****************
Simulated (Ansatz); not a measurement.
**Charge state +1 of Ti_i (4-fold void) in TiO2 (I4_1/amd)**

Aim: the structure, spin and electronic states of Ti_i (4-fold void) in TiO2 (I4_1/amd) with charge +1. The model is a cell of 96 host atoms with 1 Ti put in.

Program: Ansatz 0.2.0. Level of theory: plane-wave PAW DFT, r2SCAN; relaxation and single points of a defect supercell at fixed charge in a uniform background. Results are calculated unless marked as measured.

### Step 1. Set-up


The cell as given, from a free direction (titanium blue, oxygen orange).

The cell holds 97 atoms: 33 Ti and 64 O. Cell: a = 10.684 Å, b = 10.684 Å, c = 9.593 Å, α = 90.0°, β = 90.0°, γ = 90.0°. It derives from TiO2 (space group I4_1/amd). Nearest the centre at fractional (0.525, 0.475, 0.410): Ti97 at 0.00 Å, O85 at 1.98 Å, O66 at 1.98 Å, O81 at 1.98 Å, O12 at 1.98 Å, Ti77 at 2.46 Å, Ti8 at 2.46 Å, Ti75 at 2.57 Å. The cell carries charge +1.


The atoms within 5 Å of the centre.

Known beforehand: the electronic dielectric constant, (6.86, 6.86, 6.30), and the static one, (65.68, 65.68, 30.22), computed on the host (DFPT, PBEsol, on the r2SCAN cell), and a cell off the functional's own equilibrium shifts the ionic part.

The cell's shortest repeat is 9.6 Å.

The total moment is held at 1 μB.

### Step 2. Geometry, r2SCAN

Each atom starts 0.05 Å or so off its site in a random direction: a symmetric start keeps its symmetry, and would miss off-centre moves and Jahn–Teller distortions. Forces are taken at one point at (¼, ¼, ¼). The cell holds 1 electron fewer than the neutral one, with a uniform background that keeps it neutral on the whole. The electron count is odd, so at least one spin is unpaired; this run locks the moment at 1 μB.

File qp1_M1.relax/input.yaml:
****************

The reply should hold only the lines from the first line of the listing above through the line with "The cell as", each copied exactly.

Simulated (Ansatz); not a measurement.
**Charge state +1 of Ti_i (4-fold void) in TiO2 (I4_1/amd)**

Aim: the structure, spin and electronic states of Ti_i (4-fold void) in TiO2 (I4_1/amd) with charge +1. The model is a cell of 96 host atoms with 1 Ti put in.

Program: Ansatz 0.2.0. Level of theory: plane-wave PAW DFT, r2SCAN; relaxation and single points of a defect supercell at fixed charge in a uniform background. Results are calculated unless marked as measured.

### Step 1. Set-up


The cell as given, from a free direction (titanium blue, oxygen orange).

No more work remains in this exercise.